:: INFORMATION ::
********
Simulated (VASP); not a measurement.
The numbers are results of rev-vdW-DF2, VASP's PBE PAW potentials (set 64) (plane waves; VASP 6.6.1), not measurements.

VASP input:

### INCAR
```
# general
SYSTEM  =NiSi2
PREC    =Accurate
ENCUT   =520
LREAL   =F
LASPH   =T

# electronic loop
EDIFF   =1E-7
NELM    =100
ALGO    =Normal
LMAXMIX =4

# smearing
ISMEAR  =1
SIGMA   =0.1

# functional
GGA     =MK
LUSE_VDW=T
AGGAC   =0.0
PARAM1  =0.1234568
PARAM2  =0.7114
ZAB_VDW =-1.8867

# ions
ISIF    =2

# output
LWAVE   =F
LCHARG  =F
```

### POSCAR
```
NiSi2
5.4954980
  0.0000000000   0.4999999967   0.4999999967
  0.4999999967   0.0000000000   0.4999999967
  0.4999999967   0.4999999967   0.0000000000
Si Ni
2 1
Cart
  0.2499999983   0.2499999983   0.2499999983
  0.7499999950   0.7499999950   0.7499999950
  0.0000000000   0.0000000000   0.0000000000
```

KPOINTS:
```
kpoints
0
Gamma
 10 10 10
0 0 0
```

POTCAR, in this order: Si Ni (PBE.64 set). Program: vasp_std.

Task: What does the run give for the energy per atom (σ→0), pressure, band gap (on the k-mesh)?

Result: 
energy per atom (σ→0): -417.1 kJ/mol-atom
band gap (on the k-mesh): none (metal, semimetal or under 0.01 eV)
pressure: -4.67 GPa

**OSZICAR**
********

Exactly the lines running from the top of the records to the line that contains "pressure: -4.67 GPa", inclusive, must be set down, and nothing more.

:: EXERCISE SOLUTION ::
Simulated (VASP); not a measurement.
The numbers are results of rev-vdW-DF2, VASP's PBE PAW potentials (set 64) (plane waves; VASP 6.6.1), not measurements.

VASP input:

### INCAR
```
# general
SYSTEM  =NiSi2
PREC    =Accurate
ENCUT   =520
LREAL   =F
LASPH   =T

# electronic loop
EDIFF   =1E-7
NELM    =100
ALGO    =Normal
LMAXMIX =4

# smearing
ISMEAR  =1
SIGMA   =0.1

# functional
GGA     =MK
LUSE_VDW=T
AGGAC   =0.0
PARAM1  =0.1234568
PARAM2  =0.7114
ZAB_VDW =-1.8867

# ions
ISIF    =2

# output
LWAVE   =F
LCHARG  =F
```

### POSCAR
```
NiSi2
5.4954980
  0.0000000000   0.4999999967   0.4999999967
  0.4999999967   0.0000000000   0.4999999967
  0.4999999967   0.4999999967   0.0000000000
Si Ni
2 1
Cart
  0.2499999983   0.2499999983   0.2499999983
  0.7499999950   0.7499999950   0.7499999950
  0.0000000000   0.0000000000   0.0000000000
```

KPOINTS:
```
kpoints
0
Gamma
 10 10 10
0 0 0
```

POTCAR, in this order: Si Ni (PBE.64 set). Program: vasp_std.

Task: What does the run give for the energy per atom (σ→0), pressure, band gap (on the k-mesh)?

Result: 
energy per atom (σ→0): -417.1 kJ/mol-atom
band gap (on the k-mesh): none (metal, semimetal or under 0.01 eV)
pressure: -4.67 GPa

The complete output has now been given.